> **REQUIREMENT**
Only an exact, complete copy of the listing will serve as the answer.

> **INFORMATION**
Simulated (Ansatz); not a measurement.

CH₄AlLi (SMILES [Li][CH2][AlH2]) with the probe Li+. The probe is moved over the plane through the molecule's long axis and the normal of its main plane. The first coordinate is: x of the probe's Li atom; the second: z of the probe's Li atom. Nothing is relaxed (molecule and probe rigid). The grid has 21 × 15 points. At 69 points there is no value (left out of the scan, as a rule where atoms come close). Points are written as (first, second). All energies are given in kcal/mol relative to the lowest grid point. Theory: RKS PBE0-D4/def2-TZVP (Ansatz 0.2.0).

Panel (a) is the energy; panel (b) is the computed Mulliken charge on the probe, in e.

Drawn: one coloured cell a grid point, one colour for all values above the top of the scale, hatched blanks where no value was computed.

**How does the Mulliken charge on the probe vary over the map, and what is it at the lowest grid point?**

> **RESPONSE**
Simulated (Ansatz); not a measurement.

CH₄AlLi (SMILES [Li][CH2][AlH2]) with the probe Li+. The probe is moved over the plane through the molecule's long axis and the normal of its main plane. The first coordinate is: x of the probe's Li atom; the second: z of the probe's Li atom. Nothing is relaxed (molecule and probe rigid). The grid has 21 × 15 points. At 69 points there is no value (left out of the scan, as a rule where atoms come close). Points are written as (first, second). All energies are given in kcal/mol relative to the lowest grid point. Theory: RKS PBE0-D4/def2-TZVP (Ansatz 0.2.0).

Panel (a) is the energy; panel (b) is the computed Mulliken charge on the probe, in e.

Drawn: one coloured cell a grid point, one colour for all values above the top of the scale, hatched blanks where no value was computed.

**How does the Mulliken charge on the probe vary over the map, and what is it at the lowest grid point?**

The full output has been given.